Work request —
All of the records need to be retyped exactly, with no line dropped.

Input data —
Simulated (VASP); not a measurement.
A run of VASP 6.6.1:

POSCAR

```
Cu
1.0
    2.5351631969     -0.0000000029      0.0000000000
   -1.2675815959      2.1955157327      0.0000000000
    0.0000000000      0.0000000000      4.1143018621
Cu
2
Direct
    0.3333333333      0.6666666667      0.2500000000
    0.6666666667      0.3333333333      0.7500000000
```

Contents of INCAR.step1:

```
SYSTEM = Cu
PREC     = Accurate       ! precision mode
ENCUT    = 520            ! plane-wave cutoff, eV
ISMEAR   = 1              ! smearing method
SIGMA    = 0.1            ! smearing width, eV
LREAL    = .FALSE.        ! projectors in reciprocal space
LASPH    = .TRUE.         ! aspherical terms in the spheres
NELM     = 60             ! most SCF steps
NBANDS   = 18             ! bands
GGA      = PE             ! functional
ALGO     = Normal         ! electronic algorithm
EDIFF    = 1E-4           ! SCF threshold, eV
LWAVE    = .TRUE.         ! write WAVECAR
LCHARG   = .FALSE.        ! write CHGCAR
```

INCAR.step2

Answer space —
Simulated (VASP); not a measurement.
A run of VASP 6.6.1:

POSCAR

```
Cu
1.0
    2.5351631969     -0.0000000029      0.0000000000
   -1.2675815959      2.1955157327      0.0000000000
    0.0000000000      0.0000000000      4.1143018621
Cu
2
Direct
    0.3333333333      0.6666666667      0.2500000000
    0.6666666667      0.3333333333      0.7500000000
```

Contents of INCAR.step1:

```
SYSTEM = Cu
PREC     = Accurate       ! precision mode
ENCUT    = 520            ! plane-wave cutoff, eV
ISMEAR   = 1              ! smearing method
SIGMA    = 0.1            ! smearing width, eV
LREAL    = .FALSE.        ! projectors in reciprocal space
LASPH    = .TRUE.         ! aspherical terms in the spheres
NELM     = 60             ! most SCF steps
NBANDS   = 18             ! bands
GGA      = PE             ! functional
ALGO     = Normal         ! electronic algorithm
EDIFF    = 1E-4           ! SCF threshold, eV
LWAVE    = .TRUE.         ! write WAVECAR
LCHARG   = .FALSE.        ! write CHGCAR
```

INCAR.step2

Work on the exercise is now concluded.